START SUPPLIED DATA

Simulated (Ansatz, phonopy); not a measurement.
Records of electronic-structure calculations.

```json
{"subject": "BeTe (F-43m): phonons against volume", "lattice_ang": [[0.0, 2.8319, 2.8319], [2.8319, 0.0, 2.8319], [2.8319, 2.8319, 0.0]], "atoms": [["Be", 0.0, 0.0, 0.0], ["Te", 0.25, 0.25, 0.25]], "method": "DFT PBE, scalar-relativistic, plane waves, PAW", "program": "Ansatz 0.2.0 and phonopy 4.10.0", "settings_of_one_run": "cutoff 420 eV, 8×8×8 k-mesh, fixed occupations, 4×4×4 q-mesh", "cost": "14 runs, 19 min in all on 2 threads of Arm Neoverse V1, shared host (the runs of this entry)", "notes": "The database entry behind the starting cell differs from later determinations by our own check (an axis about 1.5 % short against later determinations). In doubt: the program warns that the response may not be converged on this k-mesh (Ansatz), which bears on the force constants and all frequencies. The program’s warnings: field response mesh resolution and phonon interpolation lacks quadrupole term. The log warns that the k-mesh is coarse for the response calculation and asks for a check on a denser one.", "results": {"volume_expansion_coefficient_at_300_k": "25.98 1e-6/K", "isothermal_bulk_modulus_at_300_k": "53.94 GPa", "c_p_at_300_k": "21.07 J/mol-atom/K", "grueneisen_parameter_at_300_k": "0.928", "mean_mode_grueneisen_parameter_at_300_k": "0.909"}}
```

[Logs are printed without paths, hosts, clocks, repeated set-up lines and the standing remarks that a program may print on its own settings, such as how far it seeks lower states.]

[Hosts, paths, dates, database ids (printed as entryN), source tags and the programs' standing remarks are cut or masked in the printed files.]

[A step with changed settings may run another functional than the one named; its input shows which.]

END SUPPLIED DATA

● **WORK ORDER**:
When you reach the line with "[Logs are printed" in the records above, start writing out lines exactly, and stop once the line with "[Hosts, paths, dates, database" has been written; include nothing else.

● **TASK OUTPUT**:
[Logs are printed without paths, hosts, clocks, repeated set-up lines and the standing remarks that a program may print on its own settings, such as how far it seeks lower states.]

[Hosts, paths, dates, database ids (printed as entryN), source tags and the programs' standing remarks are cut or masked in the printed files.]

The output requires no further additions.